§ **Data**:
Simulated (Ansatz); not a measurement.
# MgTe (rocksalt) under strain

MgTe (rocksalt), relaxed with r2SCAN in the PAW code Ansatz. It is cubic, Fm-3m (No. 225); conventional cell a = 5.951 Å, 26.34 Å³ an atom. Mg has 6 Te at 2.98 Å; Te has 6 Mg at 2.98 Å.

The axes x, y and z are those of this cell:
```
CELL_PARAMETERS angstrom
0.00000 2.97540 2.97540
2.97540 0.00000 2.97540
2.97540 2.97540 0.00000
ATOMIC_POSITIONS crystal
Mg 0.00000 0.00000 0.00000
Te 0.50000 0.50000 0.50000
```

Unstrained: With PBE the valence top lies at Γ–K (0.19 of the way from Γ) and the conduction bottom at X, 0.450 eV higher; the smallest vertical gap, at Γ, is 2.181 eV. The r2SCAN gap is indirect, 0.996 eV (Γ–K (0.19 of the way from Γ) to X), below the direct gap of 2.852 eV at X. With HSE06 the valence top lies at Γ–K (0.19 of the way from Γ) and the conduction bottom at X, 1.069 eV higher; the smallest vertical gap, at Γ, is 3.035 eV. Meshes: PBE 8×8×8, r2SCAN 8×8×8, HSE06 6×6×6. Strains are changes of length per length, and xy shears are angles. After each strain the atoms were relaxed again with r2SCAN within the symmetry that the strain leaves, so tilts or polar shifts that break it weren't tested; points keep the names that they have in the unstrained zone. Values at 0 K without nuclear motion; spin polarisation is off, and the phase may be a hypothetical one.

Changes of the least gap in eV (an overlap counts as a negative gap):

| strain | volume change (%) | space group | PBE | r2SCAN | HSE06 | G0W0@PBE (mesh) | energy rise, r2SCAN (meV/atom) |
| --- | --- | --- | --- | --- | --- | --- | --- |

§ **Assigned task**: Give back exactly what runs from the first line of the listing above to the line that contains "r2SCAN (meV/atom) |", keeping both end lines.

§ **Answer space**:
Simulated (Ansatz); not a measurement.
# MgTe (rocksalt) under strain

MgTe (rocksalt), relaxed with r2SCAN in the PAW code Ansatz. It is cubic, Fm-3m (No. 225); conventional cell a = 5.951 Å, 26.34 Å³ an atom. Mg has 6 Te at 2.98 Å; Te has 6 Mg at 2.98 Å.

The axes x, y and z are those of this cell:
```
CELL_PARAMETERS angstrom
0.00000 2.97540 2.97540
2.97540 0.00000 2.97540
2.97540 2.97540 0.00000
ATOMIC_POSITIONS crystal
Mg 0.00000 0.00000 0.00000
Te 0.50000 0.50000 0.50000
```

Unstrained: With PBE the valence top lies at Γ–K (0.19 of the way from Γ) and the conduction bottom at X, 0.450 eV higher; the smallest vertical gap, at Γ, is 2.181 eV. The r2SCAN gap is indirect, 0.996 eV (Γ–K (0.19 of the way from Γ) to X), below the direct gap of 2.852 eV at X. With HSE06 the valence top lies at Γ–K (0.19 of the way from Γ) and the conduction bottom at X, 1.069 eV higher; the smallest vertical gap, at Γ, is 3.035 eV. Meshes: PBE 8×8×8, r2SCAN 8×8×8, HSE06 6×6×6. Strains are changes of length per length, and xy shears are angles. After each strain the atoms were relaxed again with r2SCAN within the symmetry that the strain leaves, so tilts or polar shifts that break it weren't tested; points keep the names that they have in the unstrained zone. Values at 0 K without nuclear motion; spin polarisation is off, and the phase may be a hypothetical one.

Changes of the least gap in eV (an overlap counts as a negative gap):

| strain | volume change (%) | space group | PBE | r2SCAN | HSE06 | G0W0@PBE (mesh) | energy rise, r2SCAN (meV/atom) |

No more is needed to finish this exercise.